WORK TASK –
Here is the task for the records below: repeat exactly the lines from the one with "The shortest interatomic distance drops" to the one with "How does this", both included, and nothing else.

***** RECORDS SHOWN *****
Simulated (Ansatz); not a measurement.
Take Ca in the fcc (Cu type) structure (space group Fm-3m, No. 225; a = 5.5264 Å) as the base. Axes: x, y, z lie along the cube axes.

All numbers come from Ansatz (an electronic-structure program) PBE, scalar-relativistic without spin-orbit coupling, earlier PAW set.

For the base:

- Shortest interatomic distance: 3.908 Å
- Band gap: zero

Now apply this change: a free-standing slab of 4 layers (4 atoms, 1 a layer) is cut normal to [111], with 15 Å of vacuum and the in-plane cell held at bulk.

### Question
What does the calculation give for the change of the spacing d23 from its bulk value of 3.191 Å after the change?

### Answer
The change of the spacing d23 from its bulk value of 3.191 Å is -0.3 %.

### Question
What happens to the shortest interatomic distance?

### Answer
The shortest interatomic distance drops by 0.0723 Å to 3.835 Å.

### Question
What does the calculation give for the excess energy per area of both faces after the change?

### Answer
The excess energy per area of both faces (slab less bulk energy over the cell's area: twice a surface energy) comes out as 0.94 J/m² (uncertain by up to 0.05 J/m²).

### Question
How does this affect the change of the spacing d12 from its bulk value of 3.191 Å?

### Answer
*****

TASK RESPONSE –
The shortest interatomic distance drops by 0.0723 Å to 3.835 Å.

### Question
What does the calculation give for the excess energy per area of both faces after the change?

### Answer
The excess energy per area of both faces (slab less bulk energy over the cell's area: twice a surface energy) comes out as 0.94 J/m² (uncertain by up to 0.05 J/m²).

### Question
How does this affect the change of the spacing d12 from its bulk value of 3.191 Å?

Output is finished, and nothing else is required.